### Data provided
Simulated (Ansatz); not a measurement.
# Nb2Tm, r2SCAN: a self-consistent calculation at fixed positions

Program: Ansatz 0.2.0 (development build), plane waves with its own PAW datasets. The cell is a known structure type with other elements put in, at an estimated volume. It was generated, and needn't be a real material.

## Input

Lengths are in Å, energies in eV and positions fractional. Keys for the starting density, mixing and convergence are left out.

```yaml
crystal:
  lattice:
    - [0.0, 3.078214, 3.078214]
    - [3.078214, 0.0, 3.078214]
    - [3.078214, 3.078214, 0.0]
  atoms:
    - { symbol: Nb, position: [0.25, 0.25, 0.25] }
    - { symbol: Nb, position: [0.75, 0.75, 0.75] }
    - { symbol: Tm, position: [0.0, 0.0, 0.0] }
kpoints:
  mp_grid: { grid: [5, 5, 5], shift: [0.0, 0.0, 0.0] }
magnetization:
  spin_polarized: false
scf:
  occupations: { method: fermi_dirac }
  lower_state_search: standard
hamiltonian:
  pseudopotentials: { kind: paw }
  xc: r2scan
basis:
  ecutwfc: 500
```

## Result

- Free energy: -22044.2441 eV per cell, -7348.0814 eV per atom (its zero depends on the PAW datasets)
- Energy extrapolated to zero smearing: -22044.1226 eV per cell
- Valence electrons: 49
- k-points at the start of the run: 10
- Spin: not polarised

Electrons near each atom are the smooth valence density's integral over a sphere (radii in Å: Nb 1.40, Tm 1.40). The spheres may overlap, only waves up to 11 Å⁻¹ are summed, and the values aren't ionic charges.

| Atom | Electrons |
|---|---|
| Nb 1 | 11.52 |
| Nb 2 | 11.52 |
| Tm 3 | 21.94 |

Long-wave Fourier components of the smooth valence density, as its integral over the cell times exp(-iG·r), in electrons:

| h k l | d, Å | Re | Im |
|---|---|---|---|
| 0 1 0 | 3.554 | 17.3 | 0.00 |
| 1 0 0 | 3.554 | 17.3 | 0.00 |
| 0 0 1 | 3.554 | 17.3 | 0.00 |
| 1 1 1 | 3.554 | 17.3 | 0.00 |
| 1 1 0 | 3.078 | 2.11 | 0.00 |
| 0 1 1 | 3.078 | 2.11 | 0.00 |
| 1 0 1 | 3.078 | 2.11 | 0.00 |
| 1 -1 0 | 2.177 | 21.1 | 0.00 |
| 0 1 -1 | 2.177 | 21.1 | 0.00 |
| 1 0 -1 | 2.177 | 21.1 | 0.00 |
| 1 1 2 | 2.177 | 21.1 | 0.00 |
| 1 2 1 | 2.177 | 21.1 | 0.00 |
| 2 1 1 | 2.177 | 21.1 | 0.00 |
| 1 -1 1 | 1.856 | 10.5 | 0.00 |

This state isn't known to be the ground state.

### Work instruction
Only certain lines are wanted. Please return exactly those from the top of the data through the line with "0 | 3.078 | 2.11 | 0.00 |".

### Task result
Simulated (Ansatz); not a measurement.
# Nb2Tm, r2SCAN: a self-consistent calculation at fixed positions

Program: Ansatz 0.2.0 (development build), plane waves with its own PAW datasets. The cell is a known structure type with other elements put in, at an estimated volume. It was generated, and needn't be a real material.

## Input

Lengths are in Å, energies in eV and positions fractional. Keys for the starting density, mixing and convergence are left out.

```yaml
crystal:
  lattice:
    - [0.0, 3.078214, 3.078214]
    - [3.078214, 0.0, 3.078214]
    - [3.078214, 3.078214, 0.0]
  atoms:
    - { symbol: Nb, position: [0.25, 0.25, 0.25] }
    - { symbol: Nb, position: [0.75, 0.75, 0.75] }
    - { symbol: Tm, position: [0.0, 0.0, 0.0] }
kpoints:
  mp_grid: { grid: [5, 5, 5], shift: [0.0, 0.0, 0.0] }
magnetization:
  spin_polarized: false
scf:
  occupations: { method: fermi_dirac }
  lower_state_search: standard
hamiltonian:
  pseudopotentials: { kind: paw }
  xc: r2scan
basis:
  ecutwfc: 500
```

## Result

- Free energy: -22044.2441 eV per cell, -7348.0814 eV per atom (its zero depends on the PAW datasets)
- Energy extrapolated to zero smearing: -22044.1226 eV per cell
- Valence electrons: 49
- k-points at the start of the run: 10
- Spin: not polarised

Electrons near each atom are the smooth valence density's integral over a sphere (radii in Å: Nb 1.40, Tm 1.40). The spheres may overlap, only waves up to 11 Å⁻¹ are summed, and the values aren't ionic charges.

| Atom | Electrons |
|---|---|
| Nb 1 | 11.52 |
| Nb 2 | 11.52 |
| Tm 3 | 21.94 |

Long-wave Fourier components of the smooth valence density, as its integral over the cell times exp(-iG·r), in electrons:

| h k l | d, Å | Re | Im |
|---|---|---|---|
| 0 1 0 | 3.554 | 17.3 | 0.00 |
| 1 0 0 | 3.554 | 17.3 | 0.00 |
| 0 0 1 | 3.554 | 17.3 | 0.00 |
| 1 1 1 | 3.554 | 17.3 | 0.00 |
| 1 1 0 | 3.078 | 2.11 | 0.00 |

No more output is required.